───

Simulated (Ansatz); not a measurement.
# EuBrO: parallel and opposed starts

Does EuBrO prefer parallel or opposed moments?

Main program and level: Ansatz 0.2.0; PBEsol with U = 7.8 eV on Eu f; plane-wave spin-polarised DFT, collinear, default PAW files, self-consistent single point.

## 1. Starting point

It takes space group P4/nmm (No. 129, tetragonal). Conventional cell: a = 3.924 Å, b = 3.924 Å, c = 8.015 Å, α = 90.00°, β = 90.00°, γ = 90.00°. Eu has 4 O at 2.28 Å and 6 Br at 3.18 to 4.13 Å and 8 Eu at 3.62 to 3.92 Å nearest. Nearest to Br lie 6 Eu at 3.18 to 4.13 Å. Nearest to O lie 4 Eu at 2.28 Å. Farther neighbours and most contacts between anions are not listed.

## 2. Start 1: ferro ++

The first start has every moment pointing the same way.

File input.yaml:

───

→ **Activity**
Every line above should be duplicated exactly as it stands.

→ **Exercise result**
Simulated (Ansatz); not a measurement.
# EuBrO: parallel and opposed starts

Does EuBrO prefer parallel or opposed moments?

Main program and level: Ansatz 0.2.0; PBEsol with U = 7.8 eV on Eu f; plane-wave spin-polarised DFT, collinear, default PAW files, self-consistent single point.

## 1. Starting point

It takes space group P4/nmm (No. 129, tetragonal). Conventional cell: a = 3.924 Å, b = 3.924 Å, c = 8.015 Å, α = 90.00°, β = 90.00°, γ = 90.00°. Eu has 4 O at 2.28 Å and 6 Br at 3.18 to 4.13 Å and 8 Eu at 3.62 to 3.92 Å nearest. Nearest to Br lie 6 Eu at 3.18 to 4.13 Å. Nearest to O lie 4 Eu at 2.28 Å. Farther neighbours and most contacts between anions are not listed.

## 2. Start 1: ferro ++

The first start has every moment pointing the same way.

File input.yaml:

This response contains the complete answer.